§ Work task
The expected output is every entry below, exact in every character.

◇ ◇ ◇

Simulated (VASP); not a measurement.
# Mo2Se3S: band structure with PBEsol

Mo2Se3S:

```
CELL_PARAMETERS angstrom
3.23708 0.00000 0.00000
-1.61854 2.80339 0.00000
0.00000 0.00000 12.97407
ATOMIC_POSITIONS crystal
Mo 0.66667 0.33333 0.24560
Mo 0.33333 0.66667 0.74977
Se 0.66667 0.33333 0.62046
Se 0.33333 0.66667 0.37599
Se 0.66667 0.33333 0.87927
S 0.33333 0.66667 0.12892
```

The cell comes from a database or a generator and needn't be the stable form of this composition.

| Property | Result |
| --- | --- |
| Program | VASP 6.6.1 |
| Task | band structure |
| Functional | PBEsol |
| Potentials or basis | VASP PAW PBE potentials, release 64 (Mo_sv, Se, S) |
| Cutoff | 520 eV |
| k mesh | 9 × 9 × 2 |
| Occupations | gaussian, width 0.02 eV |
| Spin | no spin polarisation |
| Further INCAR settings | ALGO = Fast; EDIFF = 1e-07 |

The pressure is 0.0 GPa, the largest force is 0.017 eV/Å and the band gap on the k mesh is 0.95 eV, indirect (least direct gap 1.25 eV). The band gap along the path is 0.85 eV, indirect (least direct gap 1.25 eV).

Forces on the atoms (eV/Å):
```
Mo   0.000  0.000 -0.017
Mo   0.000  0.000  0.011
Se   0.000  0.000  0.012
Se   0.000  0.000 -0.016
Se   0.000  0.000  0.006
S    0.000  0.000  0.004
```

◇ ◇ ◇

§ Task solution
Simulated (VASP); not a measurement.
# Mo2Se3S: band structure with PBEsol

Mo2Se3S:

```
CELL_PARAMETERS angstrom
3.23708 0.00000 0.00000
-1.61854 2.80339 0.00000
0.00000 0.00000 12.97407
ATOMIC_POSITIONS crystal
Mo 0.66667 0.33333 0.24560
Mo 0.33333 0.66667 0.74977
Se 0.66667 0.33333 0.62046
Se 0.33333 0.66667 0.37599
Se 0.66667 0.33333 0.87927
S 0.33333 0.66667 0.12892
```

The cell comes from a database or a generator and needn't be the stable form of this composition.

| Property | Result |
| --- | --- |
| Program | VASP 6.6.1 |
| Task | band structure |
| Functional | PBEsol |
| Potentials or basis | VASP PAW PBE potentials, release 64 (Mo_sv, Se, S) |
| Cutoff | 520 eV |
| k mesh | 9 × 9 × 2 |
| Occupations | gaussian, width 0.02 eV |
| Spin | no spin polarisation |
| Further INCAR settings | ALGO = Fast; EDIFF = 1e-07 |

The pressure is 0.0 GPa, the largest force is 0.017 eV/Å and the band gap on the k mesh is 0.95 eV, indirect (least direct gap 1.25 eV). The band gap along the path is 0.85 eV, indirect (least direct gap 1.25 eV).

Forces on the atoms (eV/Å):
```
Mo   0.000  0.000 -0.017
Mo   0.000  0.000  0.011
Se   0.000  0.000  0.012
Se   0.000  0.000 -0.016
Se   0.000  0.000  0.006
S    0.000  0.000  0.004
```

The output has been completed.